Set down the whole listing that follows, precisely as written.

**Data supplied:**

..........

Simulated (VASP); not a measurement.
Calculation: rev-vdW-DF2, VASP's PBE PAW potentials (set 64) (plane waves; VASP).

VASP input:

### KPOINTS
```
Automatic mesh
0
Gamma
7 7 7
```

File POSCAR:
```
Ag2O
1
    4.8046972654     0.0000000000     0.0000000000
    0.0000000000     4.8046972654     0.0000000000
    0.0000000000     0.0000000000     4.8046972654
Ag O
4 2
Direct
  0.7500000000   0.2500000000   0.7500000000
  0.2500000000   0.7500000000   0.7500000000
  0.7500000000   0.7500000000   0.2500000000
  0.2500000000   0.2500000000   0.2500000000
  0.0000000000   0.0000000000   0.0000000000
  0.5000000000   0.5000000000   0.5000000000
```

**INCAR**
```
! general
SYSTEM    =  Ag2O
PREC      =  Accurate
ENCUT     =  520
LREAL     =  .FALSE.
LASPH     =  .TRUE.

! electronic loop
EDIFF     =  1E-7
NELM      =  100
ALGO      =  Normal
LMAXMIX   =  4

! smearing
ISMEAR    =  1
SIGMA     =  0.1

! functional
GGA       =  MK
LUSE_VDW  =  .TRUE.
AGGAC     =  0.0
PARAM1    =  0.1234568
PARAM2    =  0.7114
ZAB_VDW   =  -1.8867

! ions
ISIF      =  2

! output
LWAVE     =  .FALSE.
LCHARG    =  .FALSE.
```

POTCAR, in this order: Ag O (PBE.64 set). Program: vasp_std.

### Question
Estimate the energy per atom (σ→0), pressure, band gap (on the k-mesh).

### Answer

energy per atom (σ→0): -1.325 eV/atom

..........

**Worked solution:**
Simulated (VASP); not a measurement.
Calculation: rev-vdW-DF2, VASP's PBE PAW potentials (set 64) (plane waves; VASP).

VASP input:

### KPOINTS
```
Automatic mesh
0
Gamma
7 7 7
```

File POSCAR:
```
Ag2O
1
    4.8046972654     0.0000000000     0.0000000000
    0.0000000000     4.8046972654     0.0000000000
    0.0000000000     0.0000000000     4.8046972654
Ag O
4 2
Direct
  0.7500000000   0.2500000000   0.7500000000
  0.2500000000   0.7500000000   0.7500000000
  0.7500000000   0.7500000000   0.2500000000
  0.2500000000   0.2500000000   0.2500000000
  0.0000000000   0.0000000000   0.0000000000
  0.5000000000   0.5000000000   0.5000000000
```

**INCAR**
```
! general
SYSTEM    =  Ag2O
PREC      =  Accurate
ENCUT     =  520
LREAL     =  .FALSE.
LASPH     =  .TRUE.

! electronic loop
EDIFF     =  1E-7
NELM      =  100
ALGO      =  Normal
LMAXMIX   =  4

! smearing
ISMEAR    =  1
SIGMA     =  0.1

! functional
GGA       =  MK
LUSE_VDW  =  .TRUE.
AGGAC     =  0.0
PARAM1    =  0.1234568
PARAM2    =  0.7114
ZAB_VDW   =  -1.8867

! ions
ISIF      =  2

! output
LWAVE     =  .FALSE.
LCHARG    =  .FALSE.
```

POTCAR, in this order: Ag O (PBE.64 set). Program: vasp_std.

### Question
Estimate the energy per atom (σ→0), pressure, band gap (on the k-mesh).

### Answer

energy per atom (σ→0): -1.325 eV/atom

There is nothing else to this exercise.